Content starts
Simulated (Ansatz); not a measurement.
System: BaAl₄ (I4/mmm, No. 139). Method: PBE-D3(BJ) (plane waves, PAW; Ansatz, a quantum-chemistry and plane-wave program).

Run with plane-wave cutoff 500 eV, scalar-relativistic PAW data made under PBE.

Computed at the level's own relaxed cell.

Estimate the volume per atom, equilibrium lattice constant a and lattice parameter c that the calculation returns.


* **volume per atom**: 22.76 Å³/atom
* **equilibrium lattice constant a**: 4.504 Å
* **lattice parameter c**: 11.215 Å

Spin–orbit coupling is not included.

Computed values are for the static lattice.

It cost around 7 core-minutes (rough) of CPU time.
Content ends

## WORK ORDER
From the listing above, repeat exactly the lines starting at the line that includes "Run with plane-wave" and ending at the line that includes "atom**: 22.76 Å³/atom", with nothing outside that span.

## EXERCISE RESULT
Run with plane-wave cutoff 500 eV, scalar-relativistic PAW data made under PBE.

Computed at the level's own relaxed cell.

Estimate the volume per atom, equilibrium lattice constant a and lattice parameter c that the calculation returns.


* **volume per atom**: 22.76 Å³/atom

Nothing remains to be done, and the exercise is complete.